**Brief**
A line below contains "Cell and atoms are relaxed at each pressure.", and a later one contains "Computed with Kohn–Sham". Repeat both, with every line between them, exactly.

**Excerpted data**

= = = =

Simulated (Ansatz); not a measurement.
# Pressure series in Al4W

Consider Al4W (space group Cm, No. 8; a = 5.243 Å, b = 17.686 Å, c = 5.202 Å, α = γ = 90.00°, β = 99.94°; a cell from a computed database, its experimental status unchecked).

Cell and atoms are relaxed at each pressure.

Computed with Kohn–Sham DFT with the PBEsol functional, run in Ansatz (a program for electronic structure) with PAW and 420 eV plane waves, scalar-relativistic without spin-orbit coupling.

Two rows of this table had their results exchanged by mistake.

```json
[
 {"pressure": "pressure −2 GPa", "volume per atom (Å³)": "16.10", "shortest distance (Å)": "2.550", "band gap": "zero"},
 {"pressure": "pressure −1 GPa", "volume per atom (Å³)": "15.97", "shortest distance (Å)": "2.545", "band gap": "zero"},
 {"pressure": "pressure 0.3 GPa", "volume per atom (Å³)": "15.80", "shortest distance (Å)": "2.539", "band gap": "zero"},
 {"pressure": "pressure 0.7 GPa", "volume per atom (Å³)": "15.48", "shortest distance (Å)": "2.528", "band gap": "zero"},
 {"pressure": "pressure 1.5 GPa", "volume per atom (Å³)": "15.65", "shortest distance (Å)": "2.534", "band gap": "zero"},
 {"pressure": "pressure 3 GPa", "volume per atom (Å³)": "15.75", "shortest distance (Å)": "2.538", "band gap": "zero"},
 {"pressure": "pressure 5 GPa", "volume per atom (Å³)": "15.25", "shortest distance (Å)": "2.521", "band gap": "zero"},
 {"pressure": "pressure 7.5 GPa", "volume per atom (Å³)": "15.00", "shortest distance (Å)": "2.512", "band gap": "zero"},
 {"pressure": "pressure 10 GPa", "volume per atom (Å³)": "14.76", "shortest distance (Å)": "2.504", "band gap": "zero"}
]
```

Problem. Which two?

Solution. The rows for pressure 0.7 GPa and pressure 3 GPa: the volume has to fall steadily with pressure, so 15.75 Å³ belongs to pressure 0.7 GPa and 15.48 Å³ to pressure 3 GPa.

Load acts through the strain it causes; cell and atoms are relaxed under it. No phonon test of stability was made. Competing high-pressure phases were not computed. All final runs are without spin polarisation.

= = = =

**Your solution**
Cell and atoms are relaxed at each pressure.

Computed with Kohn–Sham DFT with the PBEsol functional, run in Ansatz (a program for electronic structure) with PAW and 420 eV plane waves, scalar-relativistic without spin-orbit coupling.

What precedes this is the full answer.